....................

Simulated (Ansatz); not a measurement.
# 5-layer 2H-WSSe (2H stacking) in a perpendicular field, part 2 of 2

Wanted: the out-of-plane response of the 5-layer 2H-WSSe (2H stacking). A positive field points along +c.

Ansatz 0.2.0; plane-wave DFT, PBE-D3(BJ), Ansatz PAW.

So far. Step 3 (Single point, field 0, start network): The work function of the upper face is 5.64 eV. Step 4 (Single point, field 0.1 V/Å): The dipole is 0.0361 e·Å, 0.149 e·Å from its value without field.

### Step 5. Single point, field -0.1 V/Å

....................

--- Task item ---
All of the material should be given again, character for character.

--- Your response ---
Simulated (Ansatz); not a measurement.
# 5-layer 2H-WSSe (2H stacking) in a perpendicular field, part 2 of 2

Wanted: the out-of-plane response of the 5-layer 2H-WSSe (2H stacking). A positive field points along +c.

Ansatz 0.2.0; plane-wave DFT, PBE-D3(BJ), Ansatz PAW.

So far. Step 3 (Single point, field 0, start network): The work function of the upper face is 5.64 eV. Step 4 (Single point, field 0.1 V/Å): The dipole is 0.0361 e·Å, 0.149 e·Å from its value without field.

### Step 5. Single point, field -0.1 V/Å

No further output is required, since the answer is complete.